Starting with the first line of the data that follows, transcribe every line verbatim until the line containing "Alike in both" has been transcribed.

::::
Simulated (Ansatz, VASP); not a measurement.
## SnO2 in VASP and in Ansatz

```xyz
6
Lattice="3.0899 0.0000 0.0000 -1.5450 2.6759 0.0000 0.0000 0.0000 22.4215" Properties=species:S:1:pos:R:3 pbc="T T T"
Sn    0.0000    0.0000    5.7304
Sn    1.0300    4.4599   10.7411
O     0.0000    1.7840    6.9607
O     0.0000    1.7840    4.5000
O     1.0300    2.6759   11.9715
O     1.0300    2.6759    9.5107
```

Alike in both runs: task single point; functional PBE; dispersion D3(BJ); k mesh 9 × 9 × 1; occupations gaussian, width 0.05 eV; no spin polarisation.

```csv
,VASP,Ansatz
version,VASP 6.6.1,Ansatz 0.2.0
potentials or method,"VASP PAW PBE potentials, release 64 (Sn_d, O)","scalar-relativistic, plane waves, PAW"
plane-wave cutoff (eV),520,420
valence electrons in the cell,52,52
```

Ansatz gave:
::::

● **YOUR RESPONSE**:
Simulated (Ansatz, VASP); not a measurement.
## SnO2 in VASP and in Ansatz

```xyz
6
Lattice="3.0899 0.0000 0.0000 -1.5450 2.6759 0.0000 0.0000 0.0000 22.4215" Properties=species:S:1:pos:R:3 pbc="T T T"
Sn    0.0000    0.0000    5.7304
Sn    1.0300    4.4599   10.7411
O     0.0000    1.7840    6.9607
O     0.0000    1.7840    4.5000
O     1.0300    2.6759   11.9715
O     1.0300    2.6759    9.5107
```

Alike in both runs: task single point; functional PBE; dispersion D3(BJ); k mesh 9 × 9 × 1; occupations gaussian, width 0.05 eV; no spin polarisation.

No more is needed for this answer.